####################

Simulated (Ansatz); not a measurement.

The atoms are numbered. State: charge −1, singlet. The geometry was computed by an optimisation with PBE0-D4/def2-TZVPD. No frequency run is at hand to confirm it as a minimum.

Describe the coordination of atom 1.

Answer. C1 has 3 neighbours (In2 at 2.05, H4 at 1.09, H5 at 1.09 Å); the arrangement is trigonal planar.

####################

- **WORK ORDER**
Every record shown above should appear again in your answer, unchanged.

- **YOUR SOLUTION**
Simulated (Ansatz); not a measurement.

The atoms are numbered. State: charge −1, singlet. The geometry was computed by an optimisation with PBE0-D4/def2-TZVPD. No frequency run is at hand to confirm it as a minimum.

Describe the coordination of atom 1.

Answer. C1 has 3 neighbours (In2 at 2.05, H4 at 1.09, H5 at 1.09 Å); the arrangement is trigonal planar.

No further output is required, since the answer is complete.